• DATA SHOWN:
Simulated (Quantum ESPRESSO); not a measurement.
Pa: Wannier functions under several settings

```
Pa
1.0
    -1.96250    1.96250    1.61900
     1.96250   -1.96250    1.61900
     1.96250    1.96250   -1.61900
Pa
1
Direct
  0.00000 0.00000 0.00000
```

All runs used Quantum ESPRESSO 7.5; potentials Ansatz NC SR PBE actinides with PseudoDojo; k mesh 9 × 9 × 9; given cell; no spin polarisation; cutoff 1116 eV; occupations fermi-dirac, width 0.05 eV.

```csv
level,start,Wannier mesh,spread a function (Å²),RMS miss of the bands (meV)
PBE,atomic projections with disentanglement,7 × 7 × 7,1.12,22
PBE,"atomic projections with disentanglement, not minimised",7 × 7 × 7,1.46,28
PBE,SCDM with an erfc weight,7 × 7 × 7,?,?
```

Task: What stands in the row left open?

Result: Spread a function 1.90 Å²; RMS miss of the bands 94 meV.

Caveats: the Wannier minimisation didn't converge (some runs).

• REQUIRED ACTION: Give back the entire listing, line for line, exactly as it stands.

• SOLUTION:
Simulated (Quantum ESPRESSO); not a measurement.
Pa: Wannier functions under several settings

```
Pa
1.0
    -1.96250    1.96250    1.61900
     1.96250   -1.96250    1.61900
     1.96250    1.96250   -1.61900
Pa
1
Direct
  0.00000 0.00000 0.00000
```

All runs used Quantum ESPRESSO 7.5; potentials Ansatz NC SR PBE actinides with PseudoDojo; k mesh 9 × 9 × 9; given cell; no spin polarisation; cutoff 1116 eV; occupations fermi-dirac, width 0.05 eV.

```csv
level,start,Wannier mesh,spread a function (Å²),RMS miss of the bands (meV)
PBE,atomic projections with disentanglement,7 × 7 × 7,1.12,22
PBE,"atomic projections with disentanglement, not minimised",7 × 7 × 7,1.46,28
PBE,SCDM with an erfc weight,7 × 7 × 7,?,?
```

Task: What stands in the row left open?

Result: Spread a function 1.90 Å²; RMS miss of the bands 94 meV.

Caveats: the Wannier minimisation didn't converge (some runs).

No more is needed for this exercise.